__Activity__
Please restate, exactly as written, the lines running from the beginning of the material through the line that has "The starting structure." in it.

*** Block opens ***
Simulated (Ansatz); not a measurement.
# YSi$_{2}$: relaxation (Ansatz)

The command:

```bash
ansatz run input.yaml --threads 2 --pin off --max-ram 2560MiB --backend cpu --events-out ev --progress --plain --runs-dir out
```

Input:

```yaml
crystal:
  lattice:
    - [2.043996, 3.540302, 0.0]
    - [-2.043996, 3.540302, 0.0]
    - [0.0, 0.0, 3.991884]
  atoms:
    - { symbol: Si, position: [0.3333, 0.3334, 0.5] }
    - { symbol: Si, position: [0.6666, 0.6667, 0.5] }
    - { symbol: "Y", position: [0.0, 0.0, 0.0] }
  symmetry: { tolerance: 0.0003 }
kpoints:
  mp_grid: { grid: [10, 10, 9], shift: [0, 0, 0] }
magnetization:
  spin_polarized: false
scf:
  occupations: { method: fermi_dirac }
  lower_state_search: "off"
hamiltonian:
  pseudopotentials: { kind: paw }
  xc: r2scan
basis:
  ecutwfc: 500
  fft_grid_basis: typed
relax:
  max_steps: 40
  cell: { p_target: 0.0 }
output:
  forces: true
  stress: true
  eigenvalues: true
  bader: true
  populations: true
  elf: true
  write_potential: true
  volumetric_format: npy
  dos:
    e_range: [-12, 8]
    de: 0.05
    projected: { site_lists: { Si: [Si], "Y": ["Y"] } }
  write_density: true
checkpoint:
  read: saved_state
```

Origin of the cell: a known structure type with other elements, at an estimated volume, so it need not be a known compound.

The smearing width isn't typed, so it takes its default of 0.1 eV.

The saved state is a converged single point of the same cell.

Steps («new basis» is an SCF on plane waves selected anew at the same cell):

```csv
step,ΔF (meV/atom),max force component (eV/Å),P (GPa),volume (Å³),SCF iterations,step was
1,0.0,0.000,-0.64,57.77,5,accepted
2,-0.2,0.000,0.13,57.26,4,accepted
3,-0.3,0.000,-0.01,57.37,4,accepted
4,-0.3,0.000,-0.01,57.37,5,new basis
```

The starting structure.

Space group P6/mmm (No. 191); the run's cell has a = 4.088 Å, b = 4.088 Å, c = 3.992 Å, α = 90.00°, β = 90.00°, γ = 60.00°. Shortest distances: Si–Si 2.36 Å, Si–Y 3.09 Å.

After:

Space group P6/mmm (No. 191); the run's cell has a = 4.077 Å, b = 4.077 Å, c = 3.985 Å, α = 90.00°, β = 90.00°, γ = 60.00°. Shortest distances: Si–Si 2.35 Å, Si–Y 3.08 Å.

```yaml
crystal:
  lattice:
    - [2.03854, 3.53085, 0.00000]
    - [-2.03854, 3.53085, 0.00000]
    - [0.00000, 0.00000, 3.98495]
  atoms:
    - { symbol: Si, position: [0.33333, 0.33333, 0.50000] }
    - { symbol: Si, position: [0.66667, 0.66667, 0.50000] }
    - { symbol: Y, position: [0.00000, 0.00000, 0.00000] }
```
*** Block closes ***

__Response box__
Simulated (Ansatz); not a measurement.
# YSi$_{2}$: relaxation (Ansatz)

The command:

```bash
ansatz run input.yaml --threads 2 --pin off --max-ram 2560MiB --backend cpu --events-out ev --progress --plain --runs-dir out
```

Input:

```yaml
crystal:
  lattice:
    - [2.043996, 3.540302, 0.0]
    - [-2.043996, 3.540302, 0.0]
    - [0.0, 0.0, 3.991884]
  atoms:
    - { symbol: Si, position: [0.3333, 0.3334, 0.5] }
    - { symbol: Si, position: [0.6666, 0.6667, 0.5] }
    - { symbol: "Y", position: [0.0, 0.0, 0.0] }
  symmetry: { tolerance: 0.0003 }
kpoints:
  mp_grid: { grid: [10, 10, 9], shift: [0, 0, 0] }
magnetization:
  spin_polarized: false
scf:
  occupations: { method: fermi_dirac }
  lower_state_search: "off"
hamiltonian:
  pseudopotentials: { kind: paw }
  xc: r2scan
basis:
  ecutwfc: 500
  fft_grid_basis: typed
relax:
  max_steps: 40
  cell: { p_target: 0.0 }
output:
  forces: true
  stress: true
  eigenvalues: true
  bader: true
  populations: true
  elf: true
  write_potential: true
  volumetric_format: npy
  dos:
    e_range: [-12, 8]
    de: 0.05
    projected: { site_lists: { Si: [Si], "Y": ["Y"] } }
  write_density: true
checkpoint:
  read: saved_state
```

Origin of the cell: a known structure type with other elements, at an estimated volume, so it need not be a known compound.

The smearing width isn't typed, so it takes its default of 0.1 eV.

The saved state is a converged single point of the same cell.

Steps («new basis» is an SCF on plane waves selected anew at the same cell):

```csv
step,ΔF (meV/atom),max force component (eV/Å),P (GPa),volume (Å³),SCF iterations,step was
1,0.0,0.000,-0.64,57.77,5,accepted
2,-0.2,0.000,0.13,57.26,4,accepted
3,-0.3,0.000,-0.01,57.37,4,accepted
4,-0.3,0.000,-0.01,57.37,5,new basis
```

The starting structure.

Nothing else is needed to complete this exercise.